### [Task item]
Repeat the lines from the line with "The valence top" to the line with "[Logs are printed" in the listing below, keeping both end lines and adding nothing.

### [Data under study]
——

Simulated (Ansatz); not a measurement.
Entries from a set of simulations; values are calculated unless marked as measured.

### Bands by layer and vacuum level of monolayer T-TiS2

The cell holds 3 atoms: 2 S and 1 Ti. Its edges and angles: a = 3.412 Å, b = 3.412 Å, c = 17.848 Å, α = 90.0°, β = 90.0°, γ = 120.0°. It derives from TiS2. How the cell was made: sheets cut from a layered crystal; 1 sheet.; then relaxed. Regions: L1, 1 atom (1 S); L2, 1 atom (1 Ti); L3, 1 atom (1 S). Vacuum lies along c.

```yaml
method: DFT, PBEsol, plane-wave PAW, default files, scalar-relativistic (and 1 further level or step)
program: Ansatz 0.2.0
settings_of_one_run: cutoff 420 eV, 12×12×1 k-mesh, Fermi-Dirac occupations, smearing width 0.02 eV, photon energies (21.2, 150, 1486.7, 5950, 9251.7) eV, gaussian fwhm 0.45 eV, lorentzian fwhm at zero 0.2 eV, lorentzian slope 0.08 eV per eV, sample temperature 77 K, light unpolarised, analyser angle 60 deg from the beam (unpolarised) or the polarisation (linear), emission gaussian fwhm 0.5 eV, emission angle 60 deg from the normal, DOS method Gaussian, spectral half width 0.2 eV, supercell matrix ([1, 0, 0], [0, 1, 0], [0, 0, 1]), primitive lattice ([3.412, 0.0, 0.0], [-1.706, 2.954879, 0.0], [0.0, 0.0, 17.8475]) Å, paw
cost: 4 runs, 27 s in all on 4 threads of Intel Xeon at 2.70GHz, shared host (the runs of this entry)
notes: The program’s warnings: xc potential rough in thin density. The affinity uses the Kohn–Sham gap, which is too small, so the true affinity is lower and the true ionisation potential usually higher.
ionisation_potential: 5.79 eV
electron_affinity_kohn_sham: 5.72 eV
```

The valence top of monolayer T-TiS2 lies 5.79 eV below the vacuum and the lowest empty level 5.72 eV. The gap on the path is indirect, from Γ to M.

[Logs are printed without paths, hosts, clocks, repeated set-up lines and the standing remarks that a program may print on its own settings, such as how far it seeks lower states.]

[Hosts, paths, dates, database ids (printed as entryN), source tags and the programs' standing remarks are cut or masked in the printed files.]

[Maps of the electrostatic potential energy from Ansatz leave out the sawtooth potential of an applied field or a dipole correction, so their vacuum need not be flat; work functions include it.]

——

### [Exercise answer]
The valence top of monolayer T-TiS2 lies 5.79 eV below the vacuum and the lowest empty level 5.72 eV. The gap on the path is indirect, from Γ to M.

[Logs are printed without paths, hosts, clocks, repeated set-up lines and the standing remarks that a program may print on its own settings, such as how far it seeks lower states.]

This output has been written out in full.